Data:
● ● ● ● ● ● ●
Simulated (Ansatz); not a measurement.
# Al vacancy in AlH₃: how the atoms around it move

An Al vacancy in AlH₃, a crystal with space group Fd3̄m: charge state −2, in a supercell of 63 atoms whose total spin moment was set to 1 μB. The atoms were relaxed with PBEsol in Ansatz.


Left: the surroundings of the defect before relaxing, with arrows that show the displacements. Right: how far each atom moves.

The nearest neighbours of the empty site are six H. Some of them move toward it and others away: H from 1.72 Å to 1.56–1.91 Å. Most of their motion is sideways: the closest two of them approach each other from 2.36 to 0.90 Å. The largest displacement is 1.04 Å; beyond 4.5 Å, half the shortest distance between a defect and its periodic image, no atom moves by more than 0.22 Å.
● ● ● ● ● ● ●

Output all of the material exactly.

Written answer:
Simulated (Ansatz); not a measurement.
# Al vacancy in AlH₃: how the atoms around it move

An Al vacancy in AlH₃, a crystal with space group Fd3̄m: charge state −2, in a supercell of 63 atoms whose total spin moment was set to 1 μB. The atoms were relaxed with PBEsol in Ansatz.


Left: the surroundings of the defect before relaxing, with arrows that show the displacements. Right: how far each atom moves.

The nearest neighbours of the empty site are six H. Some of them move toward it and others away: H from 1.72 Å to 1.56–1.91 Å. Most of their motion is sideways: the closest two of them approach each other from 2.36 to 0.90 Å. The largest displacement is 1.04 Å; beyond 4.5 Å, half the shortest distance between a defect and its periodic image, no atom moves by more than 0.22 Å.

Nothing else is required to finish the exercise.